**Activity**
The lines to extract run from the first line of the entries through the line that contains "Which number is which element?"; reproduce exactly those lines and no others.

——
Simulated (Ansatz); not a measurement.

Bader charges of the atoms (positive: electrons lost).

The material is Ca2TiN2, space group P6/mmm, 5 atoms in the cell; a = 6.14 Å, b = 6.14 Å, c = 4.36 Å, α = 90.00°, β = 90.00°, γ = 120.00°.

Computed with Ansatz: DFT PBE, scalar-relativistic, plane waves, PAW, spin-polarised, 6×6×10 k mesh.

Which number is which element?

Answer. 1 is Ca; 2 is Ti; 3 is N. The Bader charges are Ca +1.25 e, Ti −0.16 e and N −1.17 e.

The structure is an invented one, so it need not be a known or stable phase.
——

**Exercise solution**
Simulated (Ansatz); not a measurement.

Bader charges of the atoms (positive: electrons lost).

The material is Ca2TiN2, space group P6/mmm, 5 atoms in the cell; a = 6.14 Å, b = 6.14 Å, c = 4.36 Å, α = 90.00°, β = 90.00°, γ = 120.00°.

Computed with Ansatz: DFT PBE, scalar-relativistic, plane waves, PAW, spin-polarised, 6×6×10 k mesh.

Which number is which element?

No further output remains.